■ LISTED ENTRIES:
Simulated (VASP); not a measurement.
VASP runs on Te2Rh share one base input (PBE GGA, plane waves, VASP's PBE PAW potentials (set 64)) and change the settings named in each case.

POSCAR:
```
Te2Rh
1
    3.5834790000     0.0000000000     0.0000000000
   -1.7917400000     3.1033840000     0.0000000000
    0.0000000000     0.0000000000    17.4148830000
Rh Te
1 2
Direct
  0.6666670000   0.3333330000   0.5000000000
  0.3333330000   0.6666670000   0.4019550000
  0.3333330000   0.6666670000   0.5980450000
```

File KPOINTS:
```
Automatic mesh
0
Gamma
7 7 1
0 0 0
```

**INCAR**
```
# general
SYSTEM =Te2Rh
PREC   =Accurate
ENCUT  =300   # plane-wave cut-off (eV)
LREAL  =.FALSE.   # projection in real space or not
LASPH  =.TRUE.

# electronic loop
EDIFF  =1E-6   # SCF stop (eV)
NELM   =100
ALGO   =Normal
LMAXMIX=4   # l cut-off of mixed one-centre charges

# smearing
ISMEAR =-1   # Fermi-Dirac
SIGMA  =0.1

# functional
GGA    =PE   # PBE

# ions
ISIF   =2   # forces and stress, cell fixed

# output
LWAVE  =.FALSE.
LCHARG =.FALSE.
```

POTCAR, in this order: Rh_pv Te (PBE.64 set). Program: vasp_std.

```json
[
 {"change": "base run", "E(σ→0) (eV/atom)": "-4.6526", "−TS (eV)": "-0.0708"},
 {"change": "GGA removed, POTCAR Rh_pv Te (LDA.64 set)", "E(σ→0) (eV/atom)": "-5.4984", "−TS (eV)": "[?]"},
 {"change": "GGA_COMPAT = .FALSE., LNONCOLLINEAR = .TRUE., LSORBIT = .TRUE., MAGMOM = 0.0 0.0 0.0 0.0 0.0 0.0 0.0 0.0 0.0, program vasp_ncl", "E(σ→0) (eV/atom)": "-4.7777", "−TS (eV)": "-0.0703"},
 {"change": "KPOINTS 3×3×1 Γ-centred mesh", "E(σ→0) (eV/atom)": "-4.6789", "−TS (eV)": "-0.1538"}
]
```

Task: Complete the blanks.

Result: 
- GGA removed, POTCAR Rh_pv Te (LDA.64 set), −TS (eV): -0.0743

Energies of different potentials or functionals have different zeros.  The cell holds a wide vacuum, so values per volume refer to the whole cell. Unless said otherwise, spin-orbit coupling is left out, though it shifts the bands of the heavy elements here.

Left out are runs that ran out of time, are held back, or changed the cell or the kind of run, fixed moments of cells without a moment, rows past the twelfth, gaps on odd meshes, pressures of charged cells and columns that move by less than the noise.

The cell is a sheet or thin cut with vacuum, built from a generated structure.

■ BRIEF: Return only the exact lines from the opening of the records through the line that contains "- GGA removed, POTCAR", both included.

■ EXERCISE ANSWER:
Simulated (VASP); not a measurement.
VASP runs on Te2Rh share one base input (PBE GGA, plane waves, VASP's PBE PAW potentials (set 64)) and change the settings named in each case.

POSCAR:
```
Te2Rh
1
    3.5834790000     0.0000000000     0.0000000000
   -1.7917400000     3.1033840000     0.0000000000
    0.0000000000     0.0000000000    17.4148830000
Rh Te
1 2
Direct
  0.6666670000   0.3333330000   0.5000000000
  0.3333330000   0.6666670000   0.4019550000
  0.3333330000   0.6666670000   0.5980450000
```

File KPOINTS:
```
Automatic mesh
0
Gamma
7 7 1
0 0 0
```

**INCAR**
```
# general
SYSTEM =Te2Rh
PREC   =Accurate
ENCUT  =300   # plane-wave cut-off (eV)
LREAL  =.FALSE.   # projection in real space or not
LASPH  =.TRUE.

# electronic loop
EDIFF  =1E-6   # SCF stop (eV)
NELM   =100
ALGO   =Normal
LMAXMIX=4   # l cut-off of mixed one-centre charges

# smearing
ISMEAR =-1   # Fermi-Dirac
SIGMA  =0.1

# functional
GGA    =PE   # PBE

# ions
ISIF   =2   # forces and stress, cell fixed

# output
LWAVE  =.FALSE.
LCHARG =.FALSE.
```

POTCAR, in this order: Rh_pv Te (PBE.64 set). Program: vasp_std.

```json
[
 {"change": "base run", "E(σ→0) (eV/atom)": "-4.6526", "−TS (eV)": "-0.0708"},
 {"change": "GGA removed, POTCAR Rh_pv Te (LDA.64 set)", "E(σ→0) (eV/atom)": "-5.4984", "−TS (eV)": "[?]"},
 {"change": "GGA_COMPAT = .FALSE., LNONCOLLINEAR = .TRUE., LSORBIT = .TRUE., MAGMOM = 0.0 0.0 0.0 0.0 0.0 0.0 0.0 0.0 0.0, program vasp_ncl", "E(σ→0) (eV/atom)": "-4.7777", "−TS (eV)": "-0.0703"},
 {"change": "KPOINTS 3×3×1 Γ-centred mesh", "E(σ→0) (eV/atom)": "-4.6789", "−TS (eV)": "-0.1538"}
]
```

Task: Complete the blanks.

Result: 
- GGA removed, POTCAR Rh_pv Te (LDA.64 set), −TS (eV): -0.0743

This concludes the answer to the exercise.